+++ DATA EXTRACT +++
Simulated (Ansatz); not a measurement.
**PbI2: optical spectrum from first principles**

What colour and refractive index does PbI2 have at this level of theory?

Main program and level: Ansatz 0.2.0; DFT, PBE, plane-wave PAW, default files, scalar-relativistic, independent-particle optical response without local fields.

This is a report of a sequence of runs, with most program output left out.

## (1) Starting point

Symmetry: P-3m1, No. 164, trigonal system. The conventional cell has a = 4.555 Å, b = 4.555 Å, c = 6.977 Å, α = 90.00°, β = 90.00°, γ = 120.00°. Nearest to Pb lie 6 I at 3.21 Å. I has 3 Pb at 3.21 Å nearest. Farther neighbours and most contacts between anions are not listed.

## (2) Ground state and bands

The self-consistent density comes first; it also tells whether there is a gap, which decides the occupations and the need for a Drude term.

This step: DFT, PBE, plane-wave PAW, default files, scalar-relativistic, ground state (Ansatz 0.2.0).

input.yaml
+++

* [REQUIRED ACTION] Copy the lines above exactly, beginning at the line that has "Main program and" and stopping after the line that has "## (1) Starting point", and omit the rest.

* [YOUR SOLUTION]
Main program and level: Ansatz 0.2.0; DFT, PBE, plane-wave PAW, default files, scalar-relativistic, independent-particle optical response without local fields.

This is a report of a sequence of runs, with most program output left out.

## (1) Starting point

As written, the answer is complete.